REQUIREMENT
What the task requires is each entry, restated exactly.

── DATASET ENTRIES

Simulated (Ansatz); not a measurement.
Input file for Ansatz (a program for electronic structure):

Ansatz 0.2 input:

────

SOLUTION
Simulated (Ansatz); not a measurement.
Input file for Ansatz (a program for electronic structure):

Ansatz 0.2 input:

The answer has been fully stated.